• [RECORDED INFORMATION]
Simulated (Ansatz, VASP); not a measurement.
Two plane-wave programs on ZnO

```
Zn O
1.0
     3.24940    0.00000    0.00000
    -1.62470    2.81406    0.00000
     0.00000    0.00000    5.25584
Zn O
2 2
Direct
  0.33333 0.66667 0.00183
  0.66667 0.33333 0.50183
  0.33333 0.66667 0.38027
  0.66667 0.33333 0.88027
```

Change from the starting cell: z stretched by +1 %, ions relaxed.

• [ACTIVITY] Would you repeat the records above without any changes?

• [PROBLEM SOLUTION]
Simulated (Ansatz, VASP); not a measurement.
Two plane-wave programs on ZnO

```
Zn O
1.0
     3.24940    0.00000    0.00000
    -1.62470    2.81406    0.00000
     0.00000    0.00000    5.25584
Zn O
2 2
Direct
  0.33333 0.66667 0.00183
  0.66667 0.33333 0.50183
  0.33333 0.66667 0.38027
  0.66667 0.33333 0.88027
```

Change from the starting cell: z stretched by +1 %, ions relaxed.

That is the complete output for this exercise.